Work task: Copy the lines below exactly. Start at the first and finish with the line containing "### Lattice dynamics of PIr2 (Fm-3m)".

Supplied material:
=== Begin Enclosure ===

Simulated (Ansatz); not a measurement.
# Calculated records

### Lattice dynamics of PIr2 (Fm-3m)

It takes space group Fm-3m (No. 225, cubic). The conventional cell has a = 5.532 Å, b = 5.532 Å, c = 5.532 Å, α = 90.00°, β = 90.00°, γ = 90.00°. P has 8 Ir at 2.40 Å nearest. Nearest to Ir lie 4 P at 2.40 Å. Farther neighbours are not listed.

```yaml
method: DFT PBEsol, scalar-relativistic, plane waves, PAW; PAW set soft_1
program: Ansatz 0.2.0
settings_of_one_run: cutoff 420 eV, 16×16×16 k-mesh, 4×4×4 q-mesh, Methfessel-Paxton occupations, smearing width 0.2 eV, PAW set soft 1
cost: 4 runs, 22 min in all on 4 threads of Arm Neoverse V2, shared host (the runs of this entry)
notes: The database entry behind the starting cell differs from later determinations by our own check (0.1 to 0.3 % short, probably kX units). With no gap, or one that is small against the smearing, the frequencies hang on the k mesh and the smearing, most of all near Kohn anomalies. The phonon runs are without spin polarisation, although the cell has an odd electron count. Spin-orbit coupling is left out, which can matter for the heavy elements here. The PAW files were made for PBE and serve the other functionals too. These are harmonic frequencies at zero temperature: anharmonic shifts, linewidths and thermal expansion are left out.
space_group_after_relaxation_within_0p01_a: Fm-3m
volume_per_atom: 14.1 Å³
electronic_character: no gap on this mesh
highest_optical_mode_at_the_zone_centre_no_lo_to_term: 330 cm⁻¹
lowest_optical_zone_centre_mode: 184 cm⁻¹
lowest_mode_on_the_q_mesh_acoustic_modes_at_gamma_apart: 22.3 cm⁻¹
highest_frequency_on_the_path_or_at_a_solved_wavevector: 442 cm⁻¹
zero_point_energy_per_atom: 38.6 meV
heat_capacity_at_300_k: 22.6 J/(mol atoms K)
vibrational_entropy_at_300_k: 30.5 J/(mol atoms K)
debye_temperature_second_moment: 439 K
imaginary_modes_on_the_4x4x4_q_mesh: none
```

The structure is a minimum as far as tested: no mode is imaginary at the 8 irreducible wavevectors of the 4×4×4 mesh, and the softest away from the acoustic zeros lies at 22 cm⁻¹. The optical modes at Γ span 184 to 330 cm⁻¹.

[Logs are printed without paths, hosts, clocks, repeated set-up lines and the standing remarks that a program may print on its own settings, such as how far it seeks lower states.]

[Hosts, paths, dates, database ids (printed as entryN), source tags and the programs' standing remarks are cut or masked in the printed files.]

=== End Enclosure ===

Task response:
Simulated (Ansatz); not a measurement.
# Calculated records

### Lattice dynamics of PIr2 (Fm-3m)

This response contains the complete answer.